Work request: Each line from the opening of the listing below through the line that contains "under 0.01 eV) |" is to be output exactly as written.

┏━━

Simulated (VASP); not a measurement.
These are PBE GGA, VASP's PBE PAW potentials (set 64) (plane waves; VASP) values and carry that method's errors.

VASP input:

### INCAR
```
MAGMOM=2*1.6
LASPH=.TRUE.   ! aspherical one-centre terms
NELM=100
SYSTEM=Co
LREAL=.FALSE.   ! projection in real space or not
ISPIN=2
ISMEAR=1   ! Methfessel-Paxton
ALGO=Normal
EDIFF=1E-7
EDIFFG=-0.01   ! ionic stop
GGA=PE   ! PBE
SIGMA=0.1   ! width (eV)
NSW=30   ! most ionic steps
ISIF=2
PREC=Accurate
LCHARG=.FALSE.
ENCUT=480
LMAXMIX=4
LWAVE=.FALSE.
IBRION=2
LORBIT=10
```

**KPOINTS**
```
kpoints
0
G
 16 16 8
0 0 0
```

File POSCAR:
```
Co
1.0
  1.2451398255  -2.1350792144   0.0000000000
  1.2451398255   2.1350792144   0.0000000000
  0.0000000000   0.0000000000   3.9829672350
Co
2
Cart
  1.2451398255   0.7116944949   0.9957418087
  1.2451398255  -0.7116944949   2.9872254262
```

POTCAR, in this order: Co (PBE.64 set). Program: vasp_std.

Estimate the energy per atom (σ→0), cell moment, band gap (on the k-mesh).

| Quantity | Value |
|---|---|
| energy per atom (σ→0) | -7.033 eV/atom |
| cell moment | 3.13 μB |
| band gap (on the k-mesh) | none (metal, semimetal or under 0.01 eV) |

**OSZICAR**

┗━━

Task solution:
Simulated (VASP); not a measurement.
These are PBE GGA, VASP's PBE PAW potentials (set 64) (plane waves; VASP) values and carry that method's errors.

VASP input:

### INCAR
```
MAGMOM=2*1.6
LASPH=.TRUE.   ! aspherical one-centre terms
NELM=100
SYSTEM=Co
LREAL=.FALSE.   ! projection in real space or not
ISPIN=2
ISMEAR=1   ! Methfessel-Paxton
ALGO=Normal
EDIFF=1E-7
EDIFFG=-0.01   ! ionic stop
GGA=PE   ! PBE
SIGMA=0.1   ! width (eV)
NSW=30   ! most ionic steps
ISIF=2
PREC=Accurate
LCHARG=.FALSE.
ENCUT=480
LMAXMIX=4
LWAVE=.FALSE.
IBRION=2
LORBIT=10
```

**KPOINTS**
```
kpoints
0
G
 16 16 8
0 0 0
```

File POSCAR:
```
Co
1.0
  1.2451398255  -2.1350792144   0.0000000000
  1.2451398255   2.1350792144   0.0000000000
  0.0000000000   0.0000000000   3.9829672350
Co
2
Cart
  1.2451398255   0.7116944949   0.9957418087
  1.2451398255  -0.7116944949   2.9872254262
```

POTCAR, in this order: Co (PBE.64 set). Program: vasp_std.

Estimate the energy per atom (σ→0), cell moment, band gap (on the k-mesh).

| Quantity | Value |
|---|---|
| energy per atom (σ→0) | -7.033 eV/atom |
| cell moment | 3.13 μB |
| band gap (on the k-mesh) | none (metal, semimetal or under 0.01 eV) |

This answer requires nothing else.